» Extracted material
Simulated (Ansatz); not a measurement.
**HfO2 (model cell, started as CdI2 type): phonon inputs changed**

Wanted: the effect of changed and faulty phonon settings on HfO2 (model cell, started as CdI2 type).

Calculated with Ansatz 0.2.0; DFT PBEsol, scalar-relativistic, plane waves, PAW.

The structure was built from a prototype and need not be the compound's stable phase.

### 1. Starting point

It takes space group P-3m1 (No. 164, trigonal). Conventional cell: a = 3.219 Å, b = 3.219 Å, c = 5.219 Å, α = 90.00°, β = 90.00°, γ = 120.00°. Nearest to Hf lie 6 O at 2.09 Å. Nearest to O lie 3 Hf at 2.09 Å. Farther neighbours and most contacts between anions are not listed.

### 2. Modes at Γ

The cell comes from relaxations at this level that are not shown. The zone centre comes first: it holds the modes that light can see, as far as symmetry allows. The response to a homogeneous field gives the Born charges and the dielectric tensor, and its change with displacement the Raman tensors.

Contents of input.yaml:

» Action item
Restate the listing word for word, but only from its first line through the line with "### 1. Starting point", keeping both end lines.

» Worked solution
Simulated (Ansatz); not a measurement.
**HfO2 (model cell, started as CdI2 type): phonon inputs changed**

Wanted: the effect of changed and faulty phonon settings on HfO2 (model cell, started as CdI2 type).

Calculated with Ansatz 0.2.0; DFT PBEsol, scalar-relativistic, plane waves, PAW.

The structure was built from a prototype and need not be the compound's stable phase.

### 1. Starting point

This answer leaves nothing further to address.